_Work instruction_.
Please print the data shown below without any alteration.

_Information given_.
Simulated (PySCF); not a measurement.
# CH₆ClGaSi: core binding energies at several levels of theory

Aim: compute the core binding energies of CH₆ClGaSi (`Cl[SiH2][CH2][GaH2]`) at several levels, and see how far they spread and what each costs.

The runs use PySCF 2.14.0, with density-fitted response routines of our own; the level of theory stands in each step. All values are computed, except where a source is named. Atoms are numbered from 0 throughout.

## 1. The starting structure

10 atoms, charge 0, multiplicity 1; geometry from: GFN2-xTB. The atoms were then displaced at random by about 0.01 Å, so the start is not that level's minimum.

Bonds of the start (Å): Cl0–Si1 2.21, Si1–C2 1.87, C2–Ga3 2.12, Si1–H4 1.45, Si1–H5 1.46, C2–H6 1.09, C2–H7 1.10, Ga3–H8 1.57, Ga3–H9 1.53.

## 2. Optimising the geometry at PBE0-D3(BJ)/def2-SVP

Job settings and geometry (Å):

_Task response_.
Simulated (PySCF); not a measurement.
# CH₆ClGaSi: core binding energies at several levels of theory

Aim: compute the core binding energies of CH₆ClGaSi (`Cl[SiH2][CH2][GaH2]`) at several levels, and see how far they spread and what each costs.

The runs use PySCF 2.14.0, with density-fitted response routines of our own; the level of theory stands in each step. All values are computed, except where a source is named. Atoms are numbered from 0 throughout.

## 1. The starting structure

10 atoms, charge 0, multiplicity 1; geometry from: GFN2-xTB. The atoms were then displaced at random by about 0.01 Å, so the start is not that level's minimum.

Bonds of the start (Å): Cl0–Si1 2.21, Si1–C2 1.87, C2–Ga3 2.12, Si1–H4 1.45, Si1–H5 1.46, C2–H6 1.09, C2–H7 1.10, Ga3–H8 1.57, Ga3–H9 1.53.

## 2. Optimising the geometry at PBE0-D3(BJ)/def2-SVP

Job settings and geometry (Å):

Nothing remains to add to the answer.